• _Supplied material_
+++

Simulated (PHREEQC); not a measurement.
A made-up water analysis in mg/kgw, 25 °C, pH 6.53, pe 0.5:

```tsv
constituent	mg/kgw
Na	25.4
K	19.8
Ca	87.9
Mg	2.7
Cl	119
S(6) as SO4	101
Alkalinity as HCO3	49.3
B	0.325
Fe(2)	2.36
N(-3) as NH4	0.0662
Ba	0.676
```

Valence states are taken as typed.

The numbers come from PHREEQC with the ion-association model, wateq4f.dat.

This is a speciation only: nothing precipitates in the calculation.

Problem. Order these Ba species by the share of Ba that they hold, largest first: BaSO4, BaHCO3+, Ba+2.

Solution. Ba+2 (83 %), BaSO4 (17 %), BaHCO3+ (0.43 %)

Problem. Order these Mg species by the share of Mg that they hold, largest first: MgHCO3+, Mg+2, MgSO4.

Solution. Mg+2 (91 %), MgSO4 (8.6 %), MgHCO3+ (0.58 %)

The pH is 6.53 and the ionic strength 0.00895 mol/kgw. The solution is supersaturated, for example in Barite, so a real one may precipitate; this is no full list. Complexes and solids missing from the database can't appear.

+++

• _Work item_
Every record must be transcribed exactly, with no line skipped.

• _Worked solution_
Simulated (PHREEQC); not a measurement.
A made-up water analysis in mg/kgw, 25 °C, pH 6.53, pe 0.5:

```tsv
constituent	mg/kgw
Na	25.4
K	19.8
Ca	87.9
Mg	2.7
Cl	119
S(6) as SO4	101
Alkalinity as HCO3	49.3
B	0.325
Fe(2)	2.36
N(-3) as NH4	0.0662
Ba	0.676
```

Valence states are taken as typed.

The numbers come from PHREEQC with the ion-association model, wateq4f.dat.

This is a speciation only: nothing precipitates in the calculation.

Problem. Order these Ba species by the share of Ba that they hold, largest first: BaSO4, BaHCO3+, Ba+2.

Solution. Ba+2 (83 %), BaSO4 (17 %), BaHCO3+ (0.43 %)

Problem. Order these Mg species by the share of Mg that they hold, largest first: MgHCO3+, Mg+2, MgSO4.

Solution. Mg+2 (91 %), MgSO4 (8.6 %), MgHCO3+ (0.58 %)

The pH is 6.53 and the ionic strength 0.00895 mol/kgw. The solution is supersaturated, for example in Barite, so a real one may precipitate; this is no full list. Complexes and solids missing from the database can't appear.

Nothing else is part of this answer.